ASSIGNED TASK: Output only the lines below from the one containing "geometry) | 1.90 |" to the one containing "Only levels that", exactly as written, both ends kept.

RECORD SET:
Content starts
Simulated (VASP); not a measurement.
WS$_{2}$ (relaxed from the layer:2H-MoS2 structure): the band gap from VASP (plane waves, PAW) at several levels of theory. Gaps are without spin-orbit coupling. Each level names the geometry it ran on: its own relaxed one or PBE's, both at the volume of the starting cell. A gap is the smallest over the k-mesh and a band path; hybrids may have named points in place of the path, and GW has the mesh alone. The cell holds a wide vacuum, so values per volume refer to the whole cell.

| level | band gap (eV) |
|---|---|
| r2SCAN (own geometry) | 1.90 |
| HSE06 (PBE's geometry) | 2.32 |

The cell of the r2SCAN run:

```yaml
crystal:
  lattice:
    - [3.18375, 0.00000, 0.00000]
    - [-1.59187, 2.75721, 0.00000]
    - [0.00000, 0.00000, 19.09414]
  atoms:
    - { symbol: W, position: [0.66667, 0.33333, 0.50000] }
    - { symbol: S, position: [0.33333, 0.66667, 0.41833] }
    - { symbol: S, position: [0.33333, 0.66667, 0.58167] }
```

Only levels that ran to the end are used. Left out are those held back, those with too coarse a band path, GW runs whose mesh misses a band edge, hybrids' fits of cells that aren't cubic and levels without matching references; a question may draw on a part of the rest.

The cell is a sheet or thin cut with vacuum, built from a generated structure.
Content ends

RESPONSE:
| r2SCAN (own geometry) | 1.90 |
| HSE06 (PBE's geometry) | 2.32 |

The cell of the r2SCAN run:

```yaml
crystal:
  lattice:
    - [3.18375, 0.00000, 0.00000]
    - [-1.59187, 2.75721, 0.00000]
    - [0.00000, 0.00000, 19.09414]
  atoms:
    - { symbol: W, position: [0.66667, 0.33333, 0.50000] }
    - { symbol: S, position: [0.33333, 0.66667, 0.41833] }
    - { symbol: S, position: [0.33333, 0.66667, 0.58167] }
```

Only levels that ran to the end are used. Left out are those held back, those with too coarse a band path, GW runs whose mesh misses a band edge, hybrids' fits of cells that aren't cubic and levels without matching references; a question may draw on a part of the rest.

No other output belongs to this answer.